[Opening Extracted information section]
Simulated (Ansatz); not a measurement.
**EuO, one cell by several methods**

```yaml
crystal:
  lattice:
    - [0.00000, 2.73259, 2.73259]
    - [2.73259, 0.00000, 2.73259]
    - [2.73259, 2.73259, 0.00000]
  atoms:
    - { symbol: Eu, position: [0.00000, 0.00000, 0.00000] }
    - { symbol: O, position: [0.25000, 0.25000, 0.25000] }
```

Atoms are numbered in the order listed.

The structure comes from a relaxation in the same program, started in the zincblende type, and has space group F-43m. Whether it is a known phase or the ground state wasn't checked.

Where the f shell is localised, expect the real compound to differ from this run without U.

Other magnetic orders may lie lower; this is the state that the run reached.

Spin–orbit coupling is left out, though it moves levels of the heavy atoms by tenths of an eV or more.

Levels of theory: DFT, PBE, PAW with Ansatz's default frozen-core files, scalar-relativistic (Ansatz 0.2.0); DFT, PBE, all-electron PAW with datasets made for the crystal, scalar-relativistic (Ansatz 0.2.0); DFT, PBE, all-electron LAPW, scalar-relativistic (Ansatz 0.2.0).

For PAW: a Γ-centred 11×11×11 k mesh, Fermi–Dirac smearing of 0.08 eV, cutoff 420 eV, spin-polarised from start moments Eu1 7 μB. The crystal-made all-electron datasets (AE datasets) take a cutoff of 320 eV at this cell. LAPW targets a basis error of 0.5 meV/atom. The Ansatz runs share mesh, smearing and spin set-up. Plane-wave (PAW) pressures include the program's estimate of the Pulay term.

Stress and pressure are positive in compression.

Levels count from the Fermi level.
[Closing Extracted information section]

* Assignment: Give the full listing above again, exactly as it was presented.

* Written reply:
Simulated (Ansatz); not a measurement.
**EuO, one cell by several methods**

```yaml
crystal:
  lattice:
    - [0.00000, 2.73259, 2.73259]
    - [2.73259, 0.00000, 2.73259]
    - [2.73259, 2.73259, 0.00000]
  atoms:
    - { symbol: Eu, position: [0.00000, 0.00000, 0.00000] }
    - { symbol: O, position: [0.25000, 0.25000, 0.25000] }
```

Atoms are numbered in the order listed.

The structure comes from a relaxation in the same program, started in the zincblende type, and has space group F-43m. Whether it is a known phase or the ground state wasn't checked.

Where the f shell is localised, expect the real compound to differ from this run without U.

Other magnetic orders may lie lower; this is the state that the run reached.

Spin–orbit coupling is left out, though it moves levels of the heavy atoms by tenths of an eV or more.

Levels of theory: DFT, PBE, PAW with Ansatz's default frozen-core files, scalar-relativistic (Ansatz 0.2.0); DFT, PBE, all-electron PAW with datasets made for the crystal, scalar-relativistic (Ansatz 0.2.0); DFT, PBE, all-electron LAPW, scalar-relativistic (Ansatz 0.2.0).

For PAW: a Γ-centred 11×11×11 k mesh, Fermi–Dirac smearing of 0.08 eV, cutoff 420 eV, spin-polarised from start moments Eu1 7 μB. The crystal-made all-electron datasets (AE datasets) take a cutoff of 320 eV at this cell. LAPW targets a basis error of 0.5 meV/atom. The Ansatz runs share mesh, smearing and spin set-up. Plane-wave (PAW) pressures include the program's estimate of the Pulay term.

Stress and pressure are positive in compression.

Levels count from the Fermi level.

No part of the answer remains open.